▶ [Dataset records]
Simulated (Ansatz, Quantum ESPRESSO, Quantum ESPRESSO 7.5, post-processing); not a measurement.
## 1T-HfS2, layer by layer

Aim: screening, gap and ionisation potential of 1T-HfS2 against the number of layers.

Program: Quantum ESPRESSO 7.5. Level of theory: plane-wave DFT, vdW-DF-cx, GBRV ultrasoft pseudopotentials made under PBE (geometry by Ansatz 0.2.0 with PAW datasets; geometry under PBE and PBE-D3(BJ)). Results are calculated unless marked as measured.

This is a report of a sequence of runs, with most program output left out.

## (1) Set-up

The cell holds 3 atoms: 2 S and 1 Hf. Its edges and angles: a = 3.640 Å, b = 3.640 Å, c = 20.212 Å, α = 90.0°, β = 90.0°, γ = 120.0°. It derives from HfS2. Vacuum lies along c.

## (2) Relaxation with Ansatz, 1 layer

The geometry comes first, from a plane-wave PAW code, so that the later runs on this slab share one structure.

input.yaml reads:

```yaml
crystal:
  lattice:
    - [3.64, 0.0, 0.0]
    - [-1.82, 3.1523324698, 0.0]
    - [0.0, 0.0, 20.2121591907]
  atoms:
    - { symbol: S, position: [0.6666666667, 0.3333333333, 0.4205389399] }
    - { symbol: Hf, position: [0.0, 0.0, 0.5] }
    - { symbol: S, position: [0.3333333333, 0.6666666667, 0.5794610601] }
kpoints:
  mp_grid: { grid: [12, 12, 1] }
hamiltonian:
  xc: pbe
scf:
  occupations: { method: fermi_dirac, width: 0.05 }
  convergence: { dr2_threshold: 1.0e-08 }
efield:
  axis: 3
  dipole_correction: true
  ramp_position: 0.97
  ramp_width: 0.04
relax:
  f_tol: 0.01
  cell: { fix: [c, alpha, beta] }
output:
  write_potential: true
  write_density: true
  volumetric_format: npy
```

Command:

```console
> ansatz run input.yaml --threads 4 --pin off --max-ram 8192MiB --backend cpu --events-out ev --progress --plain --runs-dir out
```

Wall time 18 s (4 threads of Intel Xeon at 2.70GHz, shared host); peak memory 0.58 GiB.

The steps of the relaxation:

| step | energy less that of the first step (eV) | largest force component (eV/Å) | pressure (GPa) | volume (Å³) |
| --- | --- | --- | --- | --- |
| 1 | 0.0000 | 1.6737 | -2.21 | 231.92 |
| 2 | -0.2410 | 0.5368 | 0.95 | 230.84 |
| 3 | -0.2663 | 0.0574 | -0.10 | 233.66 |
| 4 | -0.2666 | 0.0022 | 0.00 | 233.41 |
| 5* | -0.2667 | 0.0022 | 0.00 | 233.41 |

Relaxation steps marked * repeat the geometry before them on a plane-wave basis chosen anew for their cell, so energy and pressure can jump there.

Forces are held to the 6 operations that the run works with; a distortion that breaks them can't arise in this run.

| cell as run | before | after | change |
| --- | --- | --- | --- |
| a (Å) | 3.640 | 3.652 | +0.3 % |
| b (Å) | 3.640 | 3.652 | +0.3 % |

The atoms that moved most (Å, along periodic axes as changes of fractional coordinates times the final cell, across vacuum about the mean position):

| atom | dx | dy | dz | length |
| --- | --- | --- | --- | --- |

▶ [Exercise] Write down again, exactly as given, only the lines above that fall from the line with "volume (Å³) |" to the line with "dz | length |", inclusive.

▶ [Worked solution]
| step | energy less that of the first step (eV) | largest force component (eV/Å) | pressure (GPa) | volume (Å³) |
| --- | --- | --- | --- | --- |
| 1 | 0.0000 | 1.6737 | -2.21 | 231.92 |
| 2 | -0.2410 | 0.5368 | 0.95 | 230.84 |
| 3 | -0.2663 | 0.0574 | -0.10 | 233.66 |
| 4 | -0.2666 | 0.0022 | 0.00 | 233.41 |
| 5* | -0.2667 | 0.0022 | 0.00 | 233.41 |

Relaxation steps marked * repeat the geometry before them on a plane-wave basis chosen anew for their cell, so energy and pressure can jump there.

Forces are held to the 6 operations that the run works with; a distortion that breaks them can't arise in this run.

| cell as run | before | after | change |
| --- | --- | --- | --- |
| a (Å) | 3.640 | 3.652 | +0.3 % |
| b (Å) | 3.640 | 3.652 | +0.3 % |

The atoms that moved most (Å, along periodic axes as changes of fractional coordinates times the final cell, across vacuum about the mean position):

| atom | dx | dy | dz | length |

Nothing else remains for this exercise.